Start of Block
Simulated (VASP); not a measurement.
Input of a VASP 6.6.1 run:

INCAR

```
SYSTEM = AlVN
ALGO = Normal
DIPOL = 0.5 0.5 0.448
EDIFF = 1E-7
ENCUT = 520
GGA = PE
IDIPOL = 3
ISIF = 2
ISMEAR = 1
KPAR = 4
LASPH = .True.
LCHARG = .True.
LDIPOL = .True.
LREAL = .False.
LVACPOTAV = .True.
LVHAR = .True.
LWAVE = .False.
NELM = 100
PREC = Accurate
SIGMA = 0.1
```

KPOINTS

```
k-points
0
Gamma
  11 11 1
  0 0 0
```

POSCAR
End of Block

Copy out all the records exactly.

## Exercise output
Simulated (VASP); not a measurement.
Input of a VASP 6.6.1 run:

INCAR

```
SYSTEM = AlVN
ALGO = Normal
DIPOL = 0.5 0.5 0.448
EDIFF = 1E-7
ENCUT = 520
GGA = PE
IDIPOL = 3
ISIF = 2
ISMEAR = 1
KPAR = 4
LASPH = .True.
LCHARG = .True.
LDIPOL = .True.
LREAL = .False.
LVACPOTAV = .True.
LVHAR = .True.
LWAVE = .False.
NELM = 100
PREC = Accurate
SIGMA = 0.1
```

KPOINTS

```
k-points
0
Gamma
  11 11 1
  0 0 0
```

POSCAR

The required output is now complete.